=== DATA EXCERPTS ===

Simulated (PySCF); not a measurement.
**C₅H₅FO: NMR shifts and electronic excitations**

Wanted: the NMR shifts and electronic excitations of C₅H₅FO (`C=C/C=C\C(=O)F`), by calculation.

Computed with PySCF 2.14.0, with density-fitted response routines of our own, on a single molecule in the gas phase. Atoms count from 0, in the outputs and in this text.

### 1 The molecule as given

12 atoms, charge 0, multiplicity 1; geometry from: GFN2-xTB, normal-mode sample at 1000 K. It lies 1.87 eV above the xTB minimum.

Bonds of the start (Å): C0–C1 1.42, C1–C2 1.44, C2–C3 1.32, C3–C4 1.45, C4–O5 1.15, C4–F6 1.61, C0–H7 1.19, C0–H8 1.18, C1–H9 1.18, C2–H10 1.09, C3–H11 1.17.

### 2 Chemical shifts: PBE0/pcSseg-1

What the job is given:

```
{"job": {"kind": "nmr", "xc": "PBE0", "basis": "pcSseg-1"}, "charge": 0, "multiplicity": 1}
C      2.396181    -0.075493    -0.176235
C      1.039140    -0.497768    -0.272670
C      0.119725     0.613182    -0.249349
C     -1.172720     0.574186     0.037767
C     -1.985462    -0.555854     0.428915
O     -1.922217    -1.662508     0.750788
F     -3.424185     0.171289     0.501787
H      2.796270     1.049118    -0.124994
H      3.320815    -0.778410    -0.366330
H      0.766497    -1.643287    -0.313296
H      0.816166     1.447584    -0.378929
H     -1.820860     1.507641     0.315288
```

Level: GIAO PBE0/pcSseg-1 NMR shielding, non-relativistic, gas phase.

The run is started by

===

ASSIGNMENT:
Could you set down, word for word, only the lines above from the line with "12 atoms, charge" to the line with "Level: GIAO PBE0/pcSseg-1", including both?

YOUR SOLUTION:
12 atoms, charge 0, multiplicity 1; geometry from: GFN2-xTB, normal-mode sample at 1000 K. It lies 1.87 eV above the xTB minimum.

Bonds of the start (Å): C0–C1 1.42, C1–C2 1.44, C2–C3 1.32, C3–C4 1.45, C4–O5 1.15, C4–F6 1.61, C0–H7 1.19, C0–H8 1.18, C1–H9 1.18, C2–H10 1.09, C3–H11 1.17.

### 2 Chemical shifts: PBE0/pcSseg-1

What the job is given:

```
{"job": {"kind": "nmr", "xc": "PBE0", "basis": "pcSseg-1"}, "charge": 0, "multiplicity": 1}
C      2.396181    -0.075493    -0.176235
C      1.039140    -0.497768    -0.272670
C      0.119725     0.613182    -0.249349
C     -1.172720     0.574186     0.037767
C     -1.985462    -0.555854     0.428915
O     -1.922217    -1.662508     0.750788
F     -3.424185     0.171289     0.501787
H      2.796270     1.049118    -0.124994
H      3.320815    -0.778410    -0.366330
H      0.766497    -1.643287    -0.313296
H      0.816166     1.447584    -0.378929
H     -1.820860     1.507641     0.315288
```

Level: GIAO PBE0/pcSseg-1 NMR shielding, non-relativistic, gas phase.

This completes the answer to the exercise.